## SUPPLIED INFORMATION
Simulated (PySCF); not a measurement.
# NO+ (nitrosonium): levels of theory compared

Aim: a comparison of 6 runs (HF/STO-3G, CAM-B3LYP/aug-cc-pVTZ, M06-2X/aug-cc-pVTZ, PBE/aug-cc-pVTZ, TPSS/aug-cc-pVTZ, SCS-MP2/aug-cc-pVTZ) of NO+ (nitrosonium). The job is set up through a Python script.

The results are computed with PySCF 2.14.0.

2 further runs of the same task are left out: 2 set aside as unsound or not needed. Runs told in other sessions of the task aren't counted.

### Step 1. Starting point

## TASK ITEM
All the records, as written, must be given again.

## EXERCISE OUTPUT
Simulated (PySCF); not a measurement.
# NO+ (nitrosonium): levels of theory compared

Aim: a comparison of 6 runs (HF/STO-3G, CAM-B3LYP/aug-cc-pVTZ, M06-2X/aug-cc-pVTZ, PBE/aug-cc-pVTZ, TPSS/aug-cc-pVTZ, SCS-MP2/aug-cc-pVTZ) of NO+ (nitrosonium). The job is set up through a Python script.

The results are computed with PySCF 2.14.0.

2 further runs of the same task are left out: 2 set aside as unsound or not needed. Runs told in other sessions of the task aren't counted.

### Step 1. Starting point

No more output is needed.